Task item:
Your task is to write out exactly the lines of the listing below, from the first down to the line that holds "Ansatz 0.2.0 |".

=== Section Start ===
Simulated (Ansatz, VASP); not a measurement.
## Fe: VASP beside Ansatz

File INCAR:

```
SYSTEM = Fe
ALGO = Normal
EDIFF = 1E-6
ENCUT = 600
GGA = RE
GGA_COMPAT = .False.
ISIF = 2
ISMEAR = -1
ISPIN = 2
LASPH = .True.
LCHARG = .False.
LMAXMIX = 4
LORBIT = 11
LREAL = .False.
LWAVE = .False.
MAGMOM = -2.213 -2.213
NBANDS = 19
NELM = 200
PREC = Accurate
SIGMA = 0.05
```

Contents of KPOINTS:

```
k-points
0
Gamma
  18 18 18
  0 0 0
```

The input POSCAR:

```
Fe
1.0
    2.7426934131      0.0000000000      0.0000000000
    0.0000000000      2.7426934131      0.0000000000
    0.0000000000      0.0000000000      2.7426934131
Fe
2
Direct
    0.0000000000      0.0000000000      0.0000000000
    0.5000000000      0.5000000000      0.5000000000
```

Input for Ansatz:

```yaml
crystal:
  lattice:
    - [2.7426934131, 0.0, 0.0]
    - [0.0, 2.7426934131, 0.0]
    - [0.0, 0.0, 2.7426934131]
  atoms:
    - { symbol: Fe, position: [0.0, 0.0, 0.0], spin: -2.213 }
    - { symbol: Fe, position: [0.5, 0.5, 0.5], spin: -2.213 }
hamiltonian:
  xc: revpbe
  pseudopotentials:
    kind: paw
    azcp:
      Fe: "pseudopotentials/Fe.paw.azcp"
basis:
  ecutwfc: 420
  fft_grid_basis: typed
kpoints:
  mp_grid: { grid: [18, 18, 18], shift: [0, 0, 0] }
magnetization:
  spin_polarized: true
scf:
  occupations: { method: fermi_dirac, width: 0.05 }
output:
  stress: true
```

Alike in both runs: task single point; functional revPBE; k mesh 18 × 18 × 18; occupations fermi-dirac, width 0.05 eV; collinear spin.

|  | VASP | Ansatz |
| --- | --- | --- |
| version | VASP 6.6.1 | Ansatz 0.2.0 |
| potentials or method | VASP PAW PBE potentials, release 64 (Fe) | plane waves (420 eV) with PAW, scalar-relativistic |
=== Section End ===

Written solution:
Simulated (Ansatz, VASP); not a measurement.
## Fe: VASP beside Ansatz

File INCAR:

```
SYSTEM = Fe
ALGO = Normal
EDIFF = 1E-6
ENCUT = 600
GGA = RE
GGA_COMPAT = .False.
ISIF = 2
ISMEAR = -1
ISPIN = 2
LASPH = .True.
LCHARG = .False.
LMAXMIX = 4
LORBIT = 11
LREAL = .False.
LWAVE = .False.
MAGMOM = -2.213 -2.213
NBANDS = 19
NELM = 200
PREC = Accurate
SIGMA = 0.05
```

Contents of KPOINTS:

```
k-points
0
Gamma
  18 18 18
  0 0 0
```

The input POSCAR:

```
Fe
1.0
    2.7426934131      0.0000000000      0.0000000000
    0.0000000000      2.7426934131      0.0000000000
    0.0000000000      0.0000000000      2.7426934131
Fe
2
Direct
    0.0000000000      0.0000000000      0.0000000000
    0.5000000000      0.5000000000      0.5000000000
```

Input for Ansatz:

```yaml
crystal:
  lattice:
    - [2.7426934131, 0.0, 0.0]
    - [0.0, 2.7426934131, 0.0]
    - [0.0, 0.0, 2.7426934131]
  atoms:
    - { symbol: Fe, position: [0.0, 0.0, 0.0], spin: -2.213 }
    - { symbol: Fe, position: [0.5, 0.5, 0.5], spin: -2.213 }
hamiltonian:
  xc: revpbe
  pseudopotentials:
    kind: paw
    azcp:
      Fe: "pseudopotentials/Fe.paw.azcp"
basis:
  ecutwfc: 420
  fft_grid_basis: typed
kpoints:
  mp_grid: { grid: [18, 18, 18], shift: [0, 0, 0] }
magnetization:
  spin_polarized: true
scf:
  occupations: { method: fermi_dirac, width: 0.05 }
output:
  stress: true
```

Alike in both runs: task single point; functional revPBE; k mesh 18 × 18 × 18; occupations fermi-dirac, width 0.05 eV; collinear spin.

|  | VASP | Ansatz |
| --- | --- | --- |
| version | VASP 6.6.1 | Ansatz 0.2.0 |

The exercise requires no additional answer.